*Work task:*
Reproduce the full listing exactly.

*Supplied entries:*
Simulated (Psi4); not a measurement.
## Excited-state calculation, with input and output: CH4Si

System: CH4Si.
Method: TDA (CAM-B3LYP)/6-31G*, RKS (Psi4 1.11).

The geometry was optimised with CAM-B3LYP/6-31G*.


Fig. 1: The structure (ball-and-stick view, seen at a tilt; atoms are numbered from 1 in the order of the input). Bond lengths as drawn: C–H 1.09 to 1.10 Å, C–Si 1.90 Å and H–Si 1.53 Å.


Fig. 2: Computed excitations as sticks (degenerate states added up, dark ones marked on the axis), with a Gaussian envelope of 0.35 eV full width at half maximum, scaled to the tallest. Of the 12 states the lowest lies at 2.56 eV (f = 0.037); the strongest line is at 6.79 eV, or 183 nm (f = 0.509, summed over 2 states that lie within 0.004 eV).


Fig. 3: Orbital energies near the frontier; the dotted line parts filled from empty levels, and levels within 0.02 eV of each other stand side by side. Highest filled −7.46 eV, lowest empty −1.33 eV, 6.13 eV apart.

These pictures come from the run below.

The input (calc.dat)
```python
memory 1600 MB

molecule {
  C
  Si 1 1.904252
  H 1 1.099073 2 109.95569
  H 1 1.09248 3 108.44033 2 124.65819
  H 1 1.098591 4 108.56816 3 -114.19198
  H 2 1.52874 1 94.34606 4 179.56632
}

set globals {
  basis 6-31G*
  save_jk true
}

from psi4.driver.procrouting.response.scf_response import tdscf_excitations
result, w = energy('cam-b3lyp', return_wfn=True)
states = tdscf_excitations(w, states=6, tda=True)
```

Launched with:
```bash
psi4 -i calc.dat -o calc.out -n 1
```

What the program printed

*Written solution:*
Simulated (Psi4); not a measurement.
## Excited-state calculation, with input and output: CH4Si

System: CH4Si.
Method: TDA (CAM-B3LYP)/6-31G*, RKS (Psi4 1.11).

The geometry was optimised with CAM-B3LYP/6-31G*.


Fig. 1: The structure (ball-and-stick view, seen at a tilt; atoms are numbered from 1 in the order of the input). Bond lengths as drawn: C–H 1.09 to 1.10 Å, C–Si 1.90 Å and H–Si 1.53 Å.


Fig. 2: Computed excitations as sticks (degenerate states added up, dark ones marked on the axis), with a Gaussian envelope of 0.35 eV full width at half maximum, scaled to the tallest. Of the 12 states the lowest lies at 2.56 eV (f = 0.037); the strongest line is at 6.79 eV, or 183 nm (f = 0.509, summed over 2 states that lie within 0.004 eV).


Fig. 3: Orbital energies near the frontier; the dotted line parts filled from empty levels, and levels within 0.02 eV of each other stand side by side. Highest filled −7.46 eV, lowest empty −1.33 eV, 6.13 eV apart.

These pictures come from the run below.

The input (calc.dat)
```python
memory 1600 MB

molecule {
  C
  Si 1 1.904252
  H 1 1.099073 2 109.95569
  H 1 1.09248 3 108.44033 2 124.65819
  H 1 1.098591 4 108.56816 3 -114.19198
  H 2 1.52874 1 94.34606 4 179.56632
}

set globals {
  basis 6-31G*
  save_jk true
}

from psi4.driver.procrouting.response.scf_response import tdscf_excitations
result, w = energy('cam-b3lyp', return_wfn=True)
states = tdscf_excitations(w, states=6, tda=True)
```

Launched with:
```bash
psi4 -i calc.dat -o calc.out -n 1
```

What the program printed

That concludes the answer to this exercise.